Work order: Each entry below must appear in the answer exactly as written.

Supplied entries:
****************************************

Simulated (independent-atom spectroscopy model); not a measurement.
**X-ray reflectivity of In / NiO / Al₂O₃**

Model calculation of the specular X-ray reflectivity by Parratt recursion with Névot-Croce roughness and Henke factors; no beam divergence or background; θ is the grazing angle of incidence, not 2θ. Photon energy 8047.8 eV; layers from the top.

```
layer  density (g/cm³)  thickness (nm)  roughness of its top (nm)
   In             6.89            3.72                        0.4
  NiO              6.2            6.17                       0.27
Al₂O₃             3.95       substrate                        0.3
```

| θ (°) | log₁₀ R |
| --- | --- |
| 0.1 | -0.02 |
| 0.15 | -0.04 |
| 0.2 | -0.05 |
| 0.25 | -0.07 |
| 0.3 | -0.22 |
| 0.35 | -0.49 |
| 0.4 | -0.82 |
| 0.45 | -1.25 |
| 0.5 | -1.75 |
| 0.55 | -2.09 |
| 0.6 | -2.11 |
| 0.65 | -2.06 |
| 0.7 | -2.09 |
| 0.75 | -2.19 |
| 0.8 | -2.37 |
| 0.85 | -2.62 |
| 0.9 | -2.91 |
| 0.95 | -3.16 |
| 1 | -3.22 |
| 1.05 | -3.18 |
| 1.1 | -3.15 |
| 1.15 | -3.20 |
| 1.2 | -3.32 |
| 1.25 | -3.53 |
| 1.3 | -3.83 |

****************************************

Response area:
Simulated (independent-atom spectroscopy model); not a measurement.
**X-ray reflectivity of In / NiO / Al₂O₃**

Model calculation of the specular X-ray reflectivity by Parratt recursion with Névot-Croce roughness and Henke factors; no beam divergence or background; θ is the grazing angle of incidence, not 2θ. Photon energy 8047.8 eV; layers from the top.

```
layer  density (g/cm³)  thickness (nm)  roughness of its top (nm)
   In             6.89            3.72                        0.4
  NiO              6.2            6.17                       0.27
Al₂O₃             3.95       substrate                        0.3
```

| θ (°) | log₁₀ R |
| --- | --- |
| 0.1 | -0.02 |
| 0.15 | -0.04 |
| 0.2 | -0.05 |
| 0.25 | -0.07 |
| 0.3 | -0.22 |
| 0.35 | -0.49 |
| 0.4 | -0.82 |
| 0.45 | -1.25 |
| 0.5 | -1.75 |
| 0.55 | -2.09 |
| 0.6 | -2.11 |
| 0.65 | -2.06 |
| 0.7 | -2.09 |
| 0.75 | -2.19 |
| 0.8 | -2.37 |
| 0.85 | -2.62 |
| 0.9 | -2.91 |
| 0.95 | -3.16 |
| 1 | -3.22 |
| 1.05 | -3.18 |
| 1.1 | -3.15 |
| 1.15 | -3.20 |
| 1.2 | -3.32 |
| 1.25 | -3.53 |
| 1.3 | -3.83 |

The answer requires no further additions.